Return all the lines below, exactly as they read.

# DATASET ENTRIES
-- Opening Marker --
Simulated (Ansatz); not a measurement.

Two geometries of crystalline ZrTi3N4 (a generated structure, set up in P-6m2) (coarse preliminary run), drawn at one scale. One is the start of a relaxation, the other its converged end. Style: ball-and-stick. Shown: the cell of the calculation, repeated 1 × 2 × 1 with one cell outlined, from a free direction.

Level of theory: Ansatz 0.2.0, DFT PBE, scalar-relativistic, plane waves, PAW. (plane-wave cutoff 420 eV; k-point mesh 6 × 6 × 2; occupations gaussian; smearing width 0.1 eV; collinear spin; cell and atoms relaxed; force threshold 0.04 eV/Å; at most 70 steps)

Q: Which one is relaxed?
-- Closing Marker --

# RESPONSE
Simulated (Ansatz); not a measurement.

Two geometries of crystalline ZrTi3N4 (a generated structure, set up in P-6m2) (coarse preliminary run), drawn at one scale. One is the start of a relaxation, the other its converged end. Style: ball-and-stick. Shown: the cell of the calculation, repeated 1 × 2 × 1 with one cell outlined, from a free direction.

Level of theory: Ansatz 0.2.0, DFT PBE, scalar-relativistic, plane waves, PAW. (plane-wave cutoff 420 eV; k-point mesh 6 × 6 × 2; occupations gaussian; smearing width 0.1 eV; collinear spin; cell and atoms relaxed; force threshold 0.04 eV/Å; at most 70 steps)

Q: Which one is relaxed?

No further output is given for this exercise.